• _Record excerpts_:
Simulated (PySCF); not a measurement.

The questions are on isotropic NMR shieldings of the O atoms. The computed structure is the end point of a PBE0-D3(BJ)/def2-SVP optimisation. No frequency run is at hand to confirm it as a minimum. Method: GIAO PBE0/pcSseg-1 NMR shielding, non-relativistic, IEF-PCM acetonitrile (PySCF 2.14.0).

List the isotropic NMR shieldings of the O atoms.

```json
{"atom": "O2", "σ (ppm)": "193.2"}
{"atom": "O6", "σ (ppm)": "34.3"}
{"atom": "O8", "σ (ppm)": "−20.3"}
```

• _Task item_: Can you restate every record above word for word?

• _Response area_:
Simulated (PySCF); not a measurement.

The questions are on isotropic NMR shieldings of the O atoms. The computed structure is the end point of a PBE0-D3(BJ)/def2-SVP optimisation. No frequency run is at hand to confirm it as a minimum. Method: GIAO PBE0/pcSseg-1 NMR shielding, non-relativistic, IEF-PCM acetonitrile (PySCF 2.14.0).

List the isotropic NMR shieldings of the O atoms.

```json
{"atom": "O2", "σ (ppm)": "193.2"}
{"atom": "O6", "σ (ppm)": "34.3"}
{"atom": "O8", "σ (ppm)": "−20.3"}
```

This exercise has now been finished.